▶ **Exercise**
Once you have read the records, write them out again exactly.

════

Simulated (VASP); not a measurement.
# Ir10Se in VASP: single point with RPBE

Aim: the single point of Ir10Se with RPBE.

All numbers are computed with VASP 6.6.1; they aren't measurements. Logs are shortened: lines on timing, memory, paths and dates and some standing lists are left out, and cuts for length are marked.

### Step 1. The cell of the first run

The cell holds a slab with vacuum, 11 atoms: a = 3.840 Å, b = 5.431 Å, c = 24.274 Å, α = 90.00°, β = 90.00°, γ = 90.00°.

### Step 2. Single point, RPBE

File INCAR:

════

▶ **Reply**
Simulated (VASP); not a measurement.
# Ir10Se in VASP: single point with RPBE

Aim: the single point of Ir10Se with RPBE.

All numbers are computed with VASP 6.6.1; they aren't measurements. Logs are shortened: lines on timing, memory, paths and dates and some standing lists are left out, and cuts for length are marked.

### Step 1. The cell of the first run

The cell holds a slab with vacuum, 11 atoms: a = 3.840 Å, b = 5.431 Å, c = 24.274 Å, α = 90.00°, β = 90.00°, γ = 90.00°.

### Step 2. Single point, RPBE

File INCAR:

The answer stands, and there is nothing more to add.